------ Provided material ------

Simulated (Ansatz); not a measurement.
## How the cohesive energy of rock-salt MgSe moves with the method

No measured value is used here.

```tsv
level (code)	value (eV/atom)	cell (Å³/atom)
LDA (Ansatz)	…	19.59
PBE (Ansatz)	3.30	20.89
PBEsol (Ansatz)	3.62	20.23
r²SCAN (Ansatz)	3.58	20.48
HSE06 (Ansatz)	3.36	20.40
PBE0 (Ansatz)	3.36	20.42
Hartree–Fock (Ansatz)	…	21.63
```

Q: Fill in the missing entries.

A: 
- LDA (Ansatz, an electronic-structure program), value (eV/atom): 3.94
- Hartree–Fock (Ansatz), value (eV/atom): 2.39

------

▶ [Brief]: Extract each line from the listing above, please, and repeat it exactly.

▶ [Worked solution]:
Simulated (Ansatz); not a measurement.
## How the cohesive energy of rock-salt MgSe moves with the method

No measured value is used here.

```tsv
level (code)	value (eV/atom)	cell (Å³/atom)
LDA (Ansatz)	…	19.59
PBE (Ansatz)	3.30	20.89
PBEsol (Ansatz)	3.62	20.23
r²SCAN (Ansatz)	3.58	20.48
HSE06 (Ansatz)	3.36	20.40
PBE0 (Ansatz)	3.36	20.42
Hartree–Fock (Ansatz)	…	21.63
```

Q: Fill in the missing entries.

A: 
- LDA (Ansatz, an electronic-structure program), value (eV/atom): 3.94
- Hartree–Fock (Ansatz), value (eV/atom): 2.39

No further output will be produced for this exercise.